• [Assigned task] From the top of the records below, return each line exactly, ending with the line that contains "Task: And the same cell and mesh by all-electron".

========================================================================

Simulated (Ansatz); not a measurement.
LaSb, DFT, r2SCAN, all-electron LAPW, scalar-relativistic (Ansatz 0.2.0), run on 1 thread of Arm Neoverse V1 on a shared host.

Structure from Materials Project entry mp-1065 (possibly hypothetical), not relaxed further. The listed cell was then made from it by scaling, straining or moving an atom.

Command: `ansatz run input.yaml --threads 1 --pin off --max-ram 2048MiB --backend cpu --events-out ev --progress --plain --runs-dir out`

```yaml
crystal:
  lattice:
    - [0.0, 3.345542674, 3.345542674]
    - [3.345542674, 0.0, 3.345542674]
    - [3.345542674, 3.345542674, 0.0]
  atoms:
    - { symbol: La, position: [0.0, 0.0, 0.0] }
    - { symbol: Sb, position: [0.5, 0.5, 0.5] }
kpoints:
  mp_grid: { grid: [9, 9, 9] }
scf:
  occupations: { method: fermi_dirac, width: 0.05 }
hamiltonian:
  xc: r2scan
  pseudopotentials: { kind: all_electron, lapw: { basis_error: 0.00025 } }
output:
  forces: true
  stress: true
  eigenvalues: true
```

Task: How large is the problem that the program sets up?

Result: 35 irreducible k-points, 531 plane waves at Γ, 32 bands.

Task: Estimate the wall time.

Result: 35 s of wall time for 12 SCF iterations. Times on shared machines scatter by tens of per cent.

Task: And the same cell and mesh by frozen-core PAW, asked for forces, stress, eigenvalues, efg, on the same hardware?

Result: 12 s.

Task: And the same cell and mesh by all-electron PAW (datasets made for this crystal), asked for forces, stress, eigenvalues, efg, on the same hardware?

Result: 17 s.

========================================================================

• [Expected answer]
Simulated (Ansatz); not a measurement.
LaSb, DFT, r2SCAN, all-electron LAPW, scalar-relativistic (Ansatz 0.2.0), run on 1 thread of Arm Neoverse V1 on a shared host.

Structure from Materials Project entry mp-1065 (possibly hypothetical), not relaxed further. The listed cell was then made from it by scaling, straining or moving an atom.

Command: `ansatz run input.yaml --threads 1 --pin off --max-ram 2048MiB --backend cpu --events-out ev --progress --plain --runs-dir out`

```yaml
crystal:
  lattice:
    - [0.0, 3.345542674, 3.345542674]
    - [3.345542674, 0.0, 3.345542674]
    - [3.345542674, 3.345542674, 0.0]
  atoms:
    - { symbol: La, position: [0.0, 0.0, 0.0] }
    - { symbol: Sb, position: [0.5, 0.5, 0.5] }
kpoints:
  mp_grid: { grid: [9, 9, 9] }
scf:
  occupations: { method: fermi_dirac, width: 0.05 }
hamiltonian:
  xc: r2scan
  pseudopotentials: { kind: all_electron, lapw: { basis_error: 0.00025 } }
output:
  forces: true
  stress: true
  eigenvalues: true
```

Task: How large is the problem that the program sets up?

Result: 35 irreducible k-points, 531 plane waves at Γ, 32 bands.

Task: Estimate the wall time.

Result: 35 s of wall time for 12 SCF iterations. Times on shared machines scatter by tens of per cent.

Task: And the same cell and mesh by frozen-core PAW, asked for forces, stress, eigenvalues, efg, on the same hardware?

Result: 12 s.

Task: And the same cell and mesh by all-electron PAW (datasets made for this crystal), asked for forces, stress, eigenvalues, efg, on the same hardware?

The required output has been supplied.